Please repeat, unchanged, the lines at the top of the listing below, ending with the one that has "Output of a".

---------------

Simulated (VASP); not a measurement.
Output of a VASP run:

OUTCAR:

---------------

▸ **Exercise answer**:
Simulated (VASP); not a measurement.
Output of a VASP run:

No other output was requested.